═══
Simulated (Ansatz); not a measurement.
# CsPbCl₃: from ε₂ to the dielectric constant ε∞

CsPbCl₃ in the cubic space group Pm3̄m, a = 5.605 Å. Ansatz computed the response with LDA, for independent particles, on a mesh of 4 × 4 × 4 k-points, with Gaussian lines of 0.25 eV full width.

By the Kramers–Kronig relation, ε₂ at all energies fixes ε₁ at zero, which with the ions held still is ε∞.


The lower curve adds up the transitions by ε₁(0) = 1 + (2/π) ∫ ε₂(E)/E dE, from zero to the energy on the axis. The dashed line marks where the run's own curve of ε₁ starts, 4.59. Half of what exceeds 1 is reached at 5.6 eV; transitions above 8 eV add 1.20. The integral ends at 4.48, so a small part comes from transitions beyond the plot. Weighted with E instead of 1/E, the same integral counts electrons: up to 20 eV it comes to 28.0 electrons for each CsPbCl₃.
═══

EXERCISE:
Every record above is to be written out exactly.

YOUR SOLUTION:
Simulated (Ansatz); not a measurement.
# CsPbCl₃: from ε₂ to the dielectric constant ε∞

CsPbCl₃ in the cubic space group Pm3̄m, a = 5.605 Å. Ansatz computed the response with LDA, for independent particles, on a mesh of 4 × 4 × 4 k-points, with Gaussian lines of 0.25 eV full width.

By the Kramers–Kronig relation, ε₂ at all energies fixes ε₁ at zero, which with the ions held still is ε∞.


The lower curve adds up the transitions by ε₁(0) = 1 + (2/π) ∫ ε₂(E)/E dE, from zero to the energy on the axis. The dashed line marks where the run's own curve of ε₁ starts, 4.59. Half of what exceeds 1 is reached at 5.6 eV; transitions above 8 eV add 1.20. The integral ends at 4.48, so a small part comes from transitions beyond the plot. Weighted with E instead of 1/E, the same integral counts electrons: up to 20 eV it comes to 28.0 electrons for each CsPbCl₃.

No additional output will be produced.